Available data:
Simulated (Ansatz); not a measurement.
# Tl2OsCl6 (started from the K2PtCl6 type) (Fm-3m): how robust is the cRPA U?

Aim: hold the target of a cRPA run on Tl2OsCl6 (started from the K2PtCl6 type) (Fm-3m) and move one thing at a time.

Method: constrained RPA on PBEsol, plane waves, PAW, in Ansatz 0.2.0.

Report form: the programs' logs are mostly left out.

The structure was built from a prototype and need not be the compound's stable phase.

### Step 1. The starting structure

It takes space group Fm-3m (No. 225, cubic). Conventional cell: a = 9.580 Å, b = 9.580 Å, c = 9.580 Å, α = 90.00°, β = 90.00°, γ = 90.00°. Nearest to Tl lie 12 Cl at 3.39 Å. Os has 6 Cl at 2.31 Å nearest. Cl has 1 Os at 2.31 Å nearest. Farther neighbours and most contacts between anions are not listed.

Work instruction:
The reply should consist solely of the lines of the data, exact, from the opening line through the line with "### Step 1. The starting structure", inclusive.

Solution:
Simulated (Ansatz); not a measurement.
# Tl2OsCl6 (started from the K2PtCl6 type) (Fm-3m): how robust is the cRPA U?

Aim: hold the target of a cRPA run on Tl2OsCl6 (started from the K2PtCl6 type) (Fm-3m) and move one thing at a time.

Method: constrained RPA on PBEsol, plane waves, PAW, in Ansatz 0.2.0.

Report form: the programs' logs are mostly left out.

The structure was built from a prototype and need not be the compound's stable phase.

### Step 1. The starting structure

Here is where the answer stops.